(Information provided begins)

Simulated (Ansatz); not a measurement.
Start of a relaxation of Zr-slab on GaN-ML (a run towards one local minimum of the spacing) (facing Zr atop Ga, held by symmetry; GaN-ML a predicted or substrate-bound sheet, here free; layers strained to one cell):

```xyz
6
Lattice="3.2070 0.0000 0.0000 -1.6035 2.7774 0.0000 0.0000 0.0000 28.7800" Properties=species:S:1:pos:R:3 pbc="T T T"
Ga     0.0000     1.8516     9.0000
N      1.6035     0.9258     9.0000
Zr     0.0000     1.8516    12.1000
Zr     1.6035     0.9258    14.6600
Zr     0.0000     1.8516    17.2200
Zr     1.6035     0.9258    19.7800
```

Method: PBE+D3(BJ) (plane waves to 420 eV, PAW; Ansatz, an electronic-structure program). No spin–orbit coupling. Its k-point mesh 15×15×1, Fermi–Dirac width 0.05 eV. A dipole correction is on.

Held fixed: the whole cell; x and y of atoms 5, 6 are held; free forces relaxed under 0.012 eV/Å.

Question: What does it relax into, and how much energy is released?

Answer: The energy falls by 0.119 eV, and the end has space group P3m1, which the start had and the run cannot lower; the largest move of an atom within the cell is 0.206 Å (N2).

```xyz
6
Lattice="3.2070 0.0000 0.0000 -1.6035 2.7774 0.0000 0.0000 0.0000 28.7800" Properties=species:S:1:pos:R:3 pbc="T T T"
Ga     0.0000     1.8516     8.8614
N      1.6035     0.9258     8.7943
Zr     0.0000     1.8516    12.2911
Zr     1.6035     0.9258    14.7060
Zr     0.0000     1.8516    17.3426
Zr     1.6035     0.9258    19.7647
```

(Information provided ends)

**Requirement**
Every line from the start of the listing through the line with "Question: What does" should be reproduced exactly, and no other line.

**Answer section**
Simulated (Ansatz); not a measurement.
Start of a relaxation of Zr-slab on GaN-ML (a run towards one local minimum of the spacing) (facing Zr atop Ga, held by symmetry; GaN-ML a predicted or substrate-bound sheet, here free; layers strained to one cell):

```xyz
6
Lattice="3.2070 0.0000 0.0000 -1.6035 2.7774 0.0000 0.0000 0.0000 28.7800" Properties=species:S:1:pos:R:3 pbc="T T T"
Ga     0.0000     1.8516     9.0000
N      1.6035     0.9258     9.0000
Zr     0.0000     1.8516    12.1000
Zr     1.6035     0.9258    14.6600
Zr     0.0000     1.8516    17.2200
Zr     1.6035     0.9258    19.7800
```

Method: PBE+D3(BJ) (plane waves to 420 eV, PAW; Ansatz, an electronic-structure program). No spin–orbit coupling. Its k-point mesh 15×15×1, Fermi–Dirac width 0.05 eV. A dipole correction is on.

Held fixed: the whole cell; x and y of atoms 5, 6 are held; free forces relaxed under 0.012 eV/Å.

Question: What does it relax into, and how much energy is released?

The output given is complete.